§ Task item: Please write each entry out again exactly as shown.

· · · · ·

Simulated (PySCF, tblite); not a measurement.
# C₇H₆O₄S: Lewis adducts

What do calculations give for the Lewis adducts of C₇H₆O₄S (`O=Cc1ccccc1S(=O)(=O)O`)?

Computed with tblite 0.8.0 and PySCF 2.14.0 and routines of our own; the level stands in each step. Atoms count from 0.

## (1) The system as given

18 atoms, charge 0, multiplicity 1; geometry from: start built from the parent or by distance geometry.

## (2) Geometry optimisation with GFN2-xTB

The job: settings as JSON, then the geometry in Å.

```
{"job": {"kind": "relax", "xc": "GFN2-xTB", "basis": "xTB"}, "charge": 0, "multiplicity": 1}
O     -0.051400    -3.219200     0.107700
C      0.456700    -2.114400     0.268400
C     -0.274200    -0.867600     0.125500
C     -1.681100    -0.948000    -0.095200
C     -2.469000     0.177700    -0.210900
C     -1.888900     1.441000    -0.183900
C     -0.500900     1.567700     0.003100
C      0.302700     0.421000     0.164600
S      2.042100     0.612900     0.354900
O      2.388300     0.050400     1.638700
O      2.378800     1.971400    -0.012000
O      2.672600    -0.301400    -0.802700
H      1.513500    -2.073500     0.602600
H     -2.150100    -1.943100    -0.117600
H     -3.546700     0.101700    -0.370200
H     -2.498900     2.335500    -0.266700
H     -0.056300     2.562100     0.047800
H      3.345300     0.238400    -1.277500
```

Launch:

· · · · ·

§ Expected answer:
Simulated (PySCF, tblite); not a measurement.
# C₇H₆O₄S: Lewis adducts

What do calculations give for the Lewis adducts of C₇H₆O₄S (`O=Cc1ccccc1S(=O)(=O)O`)?

Computed with tblite 0.8.0 and PySCF 2.14.0 and routines of our own; the level stands in each step. Atoms count from 0.

## (1) The system as given

18 atoms, charge 0, multiplicity 1; geometry from: start built from the parent or by distance geometry.

## (2) Geometry optimisation with GFN2-xTB

The job: settings as JSON, then the geometry in Å.

```
{"job": {"kind": "relax", "xc": "GFN2-xTB", "basis": "xTB"}, "charge": 0, "multiplicity": 1}
O     -0.051400    -3.219200     0.107700
C      0.456700    -2.114400     0.268400
C     -0.274200    -0.867600     0.125500
C     -1.681100    -0.948000    -0.095200
C     -2.469000     0.177700    -0.210900
C     -1.888900     1.441000    -0.183900
C     -0.500900     1.567700     0.003100
C      0.302700     0.421000     0.164600
S      2.042100     0.612900     0.354900
O      2.388300     0.050400     1.638700
O      2.378800     1.971400    -0.012000
O      2.672600    -0.301400    -0.802700
H      1.513500    -2.073500     0.602600
H     -2.150100    -1.943100    -0.117600
H     -3.546700     0.101700    -0.370200
H     -2.498900     2.335500    -0.266700
H     -0.056300     2.562100     0.047800
H      3.345300     0.238400    -1.277500
```

Launch:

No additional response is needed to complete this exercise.